#### Data under study
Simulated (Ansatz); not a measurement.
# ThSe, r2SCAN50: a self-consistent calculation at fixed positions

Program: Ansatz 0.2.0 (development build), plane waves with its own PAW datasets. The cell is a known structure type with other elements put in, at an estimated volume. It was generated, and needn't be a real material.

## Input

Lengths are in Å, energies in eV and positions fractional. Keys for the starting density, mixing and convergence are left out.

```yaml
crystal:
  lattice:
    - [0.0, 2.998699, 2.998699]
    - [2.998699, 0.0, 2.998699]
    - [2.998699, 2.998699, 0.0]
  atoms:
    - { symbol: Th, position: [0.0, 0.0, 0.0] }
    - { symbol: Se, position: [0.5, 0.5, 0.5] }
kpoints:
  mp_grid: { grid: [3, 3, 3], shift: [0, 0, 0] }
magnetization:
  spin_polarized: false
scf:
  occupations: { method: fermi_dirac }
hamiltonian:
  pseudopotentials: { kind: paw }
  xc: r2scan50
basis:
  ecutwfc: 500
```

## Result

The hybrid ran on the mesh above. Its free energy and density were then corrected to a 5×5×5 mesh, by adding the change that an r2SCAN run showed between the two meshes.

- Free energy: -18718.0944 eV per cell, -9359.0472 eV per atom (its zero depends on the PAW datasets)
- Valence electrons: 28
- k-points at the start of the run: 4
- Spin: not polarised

#### Brief
Everything above from the line containing "Lengths are in" down to the line containing "- k-points at the start of the run: 4" is to be transcribed exactly, with both of those lines included and nothing else added.

#### Task solution
Lengths are in Å, energies in eV and positions fractional. Keys for the starting density, mixing and convergence are left out.

```yaml
crystal:
  lattice:
    - [0.0, 2.998699, 2.998699]
    - [2.998699, 0.0, 2.998699]
    - [2.998699, 2.998699, 0.0]
  atoms:
    - { symbol: Th, position: [0.0, 0.0, 0.0] }
    - { symbol: Se, position: [0.5, 0.5, 0.5] }
kpoints:
  mp_grid: { grid: [3, 3, 3], shift: [0, 0, 0] }
magnetization:
  spin_polarized: false
scf:
  occupations: { method: fermi_dirac }
hamiltonian:
  pseudopotentials: { kind: paw }
  xc: r2scan50
basis:
  ecutwfc: 500
```

## Result

The hybrid ran on the mesh above. Its free energy and density were then corrected to a 5×5×5 mesh, by adding the change that an r2SCAN run showed between the two meshes.

- Free energy: -18718.0944 eV per cell, -9359.0472 eV per atom (its zero depends on the PAW datasets)
- Valence electrons: 28
- k-points at the start of the run: 4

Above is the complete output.